- **Assignment**:
The lines from the first line of the entries through the line containing "the smearing width." are to be repeated exactly, with both of those lines included.

- **Recorded data**:
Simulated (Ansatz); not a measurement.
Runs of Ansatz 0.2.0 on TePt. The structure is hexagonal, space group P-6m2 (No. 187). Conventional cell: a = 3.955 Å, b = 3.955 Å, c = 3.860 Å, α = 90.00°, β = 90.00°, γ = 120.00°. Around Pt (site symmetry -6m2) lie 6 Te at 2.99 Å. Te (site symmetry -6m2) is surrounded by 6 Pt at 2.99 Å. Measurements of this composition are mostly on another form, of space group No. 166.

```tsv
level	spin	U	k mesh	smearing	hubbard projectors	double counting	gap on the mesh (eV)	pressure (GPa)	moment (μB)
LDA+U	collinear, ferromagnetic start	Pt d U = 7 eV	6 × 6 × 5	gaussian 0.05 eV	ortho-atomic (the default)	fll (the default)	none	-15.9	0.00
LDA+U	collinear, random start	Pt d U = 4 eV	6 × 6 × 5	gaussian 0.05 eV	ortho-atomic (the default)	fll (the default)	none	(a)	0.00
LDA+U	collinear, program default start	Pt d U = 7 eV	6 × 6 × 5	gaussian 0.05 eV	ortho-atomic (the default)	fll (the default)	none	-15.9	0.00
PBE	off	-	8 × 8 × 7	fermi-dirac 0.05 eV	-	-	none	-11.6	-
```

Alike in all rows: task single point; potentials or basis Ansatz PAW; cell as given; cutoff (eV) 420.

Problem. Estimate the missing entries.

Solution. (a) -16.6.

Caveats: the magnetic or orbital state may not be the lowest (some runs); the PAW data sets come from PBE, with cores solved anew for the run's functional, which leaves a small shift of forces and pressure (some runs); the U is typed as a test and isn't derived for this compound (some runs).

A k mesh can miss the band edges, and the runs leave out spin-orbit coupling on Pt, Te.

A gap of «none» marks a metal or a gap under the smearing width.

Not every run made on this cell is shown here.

- **Response**:
Simulated (Ansatz); not a measurement.
Runs of Ansatz 0.2.0 on TePt. The structure is hexagonal, space group P-6m2 (No. 187). Conventional cell: a = 3.955 Å, b = 3.955 Å, c = 3.860 Å, α = 90.00°, β = 90.00°, γ = 120.00°. Around Pt (site symmetry -6m2) lie 6 Te at 2.99 Å. Te (site symmetry -6m2) is surrounded by 6 Pt at 2.99 Å. Measurements of this composition are mostly on another form, of space group No. 166.

```tsv
level	spin	U	k mesh	smearing	hubbard projectors	double counting	gap on the mesh (eV)	pressure (GPa)	moment (μB)
LDA+U	collinear, ferromagnetic start	Pt d U = 7 eV	6 × 6 × 5	gaussian 0.05 eV	ortho-atomic (the default)	fll (the default)	none	-15.9	0.00
LDA+U	collinear, random start	Pt d U = 4 eV	6 × 6 × 5	gaussian 0.05 eV	ortho-atomic (the default)	fll (the default)	none	(a)	0.00
LDA+U	collinear, program default start	Pt d U = 7 eV	6 × 6 × 5	gaussian 0.05 eV	ortho-atomic (the default)	fll (the default)	none	-15.9	0.00
PBE	off	-	8 × 8 × 7	fermi-dirac 0.05 eV	-	-	none	-11.6	-
```

Alike in all rows: task single point; potentials or basis Ansatz PAW; cell as given; cutoff (eV) 420.

Problem. Estimate the missing entries.

Solution. (a) -16.6.

Caveats: the magnetic or orbital state may not be the lowest (some runs); the PAW data sets come from PBE, with cores solved anew for the run's functional, which leaves a small shift of forces and pressure (some runs); the U is typed as a test and isn't derived for this compound (some runs).

A k mesh can miss the band edges, and the runs leave out spin-orbit coupling on Pt, Te.

A gap of «none» marks a metal or a gap under the smearing width.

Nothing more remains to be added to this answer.